- **Supplied records**:
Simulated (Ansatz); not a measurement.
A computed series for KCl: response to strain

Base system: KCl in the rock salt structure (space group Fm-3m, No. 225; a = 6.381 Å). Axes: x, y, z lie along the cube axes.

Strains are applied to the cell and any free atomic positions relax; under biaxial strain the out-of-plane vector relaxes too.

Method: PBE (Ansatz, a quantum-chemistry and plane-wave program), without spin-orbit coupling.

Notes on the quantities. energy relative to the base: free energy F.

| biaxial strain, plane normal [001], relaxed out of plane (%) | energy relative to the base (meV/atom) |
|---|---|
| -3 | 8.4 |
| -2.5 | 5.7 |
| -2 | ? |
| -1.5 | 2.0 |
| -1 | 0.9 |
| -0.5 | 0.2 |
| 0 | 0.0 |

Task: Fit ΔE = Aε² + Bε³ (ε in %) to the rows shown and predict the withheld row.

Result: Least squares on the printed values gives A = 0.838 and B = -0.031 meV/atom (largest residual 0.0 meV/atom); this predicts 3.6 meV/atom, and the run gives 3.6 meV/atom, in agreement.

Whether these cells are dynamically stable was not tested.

- **Exercise**: Would you set down, word for word, the lines from the opening of the entries above through the line with "Result: Least squares", both included, and no others?

- **Answer box**:
Simulated (Ansatz); not a measurement.
A computed series for KCl: response to strain

Base system: KCl in the rock salt structure (space group Fm-3m, No. 225; a = 6.381 Å). Axes: x, y, z lie along the cube axes.

Strains are applied to the cell and any free atomic positions relax; under biaxial strain the out-of-plane vector relaxes too.

Method: PBE (Ansatz, a quantum-chemistry and plane-wave program), without spin-orbit coupling.

Notes on the quantities. energy relative to the base: free energy F.

| biaxial strain, plane normal [001], relaxed out of plane (%) | energy relative to the base (meV/atom) |
|---|---|
| -3 | 8.4 |
| -2.5 | 5.7 |
| -2 | ? |
| -1.5 | 2.0 |
| -1 | 0.9 |
| -0.5 | 0.2 |
| 0 | 0.0 |

Task: Fit ΔE = Aε² + Bε³ (ε in %) to the rows shown and predict the withheld row.

Result: Least squares on the printed values gives A = 0.838 and B = -0.031 meV/atom (largest residual 0.0 meV/atom); this predicts 3.6 meV/atom, and the run gives 3.6 meV/atom, in agreement.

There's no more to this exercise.